========================================

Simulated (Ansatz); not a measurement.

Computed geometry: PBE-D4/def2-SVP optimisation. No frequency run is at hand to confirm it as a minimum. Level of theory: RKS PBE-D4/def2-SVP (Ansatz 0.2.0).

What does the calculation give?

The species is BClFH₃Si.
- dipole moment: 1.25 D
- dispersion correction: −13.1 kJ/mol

========================================

All lines from the opening of the material through the line that contains "- dipole moment: 1.25 D" are to be printed exactly, with no others.

Simulated (Ansatz); not a measurement.

Computed geometry: PBE-D4/def2-SVP optimisation. No frequency run is at hand to confirm it as a minimum. Level of theory: RKS PBE-D4/def2-SVP (Ansatz 0.2.0).

What does the calculation give?

The species is BClFH₃Si.
- dipole moment: 1.25 D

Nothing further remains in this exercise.